### EXERCISE
Everything in the records should be repeated exactly.

○ ○ ○ ○ ○ ○ ○

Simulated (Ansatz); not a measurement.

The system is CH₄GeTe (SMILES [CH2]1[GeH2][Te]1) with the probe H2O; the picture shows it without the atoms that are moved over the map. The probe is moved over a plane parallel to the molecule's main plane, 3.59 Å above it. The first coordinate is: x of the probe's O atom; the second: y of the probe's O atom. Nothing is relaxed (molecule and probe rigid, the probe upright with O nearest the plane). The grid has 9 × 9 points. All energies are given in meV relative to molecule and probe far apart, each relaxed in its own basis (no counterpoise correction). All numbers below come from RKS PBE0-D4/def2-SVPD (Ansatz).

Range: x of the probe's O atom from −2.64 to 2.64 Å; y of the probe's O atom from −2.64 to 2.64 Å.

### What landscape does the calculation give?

○ ○ ○ ○ ○ ○ ○

### YOUR SOLUTION
Simulated (Ansatz); not a measurement.

The system is CH₄GeTe (SMILES [CH2]1[GeH2][Te]1) with the probe H2O; the picture shows it without the atoms that are moved over the map. The probe is moved over a plane parallel to the molecule's main plane, 3.59 Å above it. The first coordinate is: x of the probe's O atom; the second: y of the probe's O atom. Nothing is relaxed (molecule and probe rigid, the probe upright with O nearest the plane). The grid has 9 × 9 points. All energies are given in meV relative to molecule and probe far apart, each relaxed in its own basis (no counterpoise correction). All numbers below come from RKS PBE0-D4/def2-SVPD (Ansatz).

Range: x of the probe's O atom from −2.64 to 2.64 Å; y of the probe's O atom from −2.64 to 2.64 Å.

### What landscape does the calculation give?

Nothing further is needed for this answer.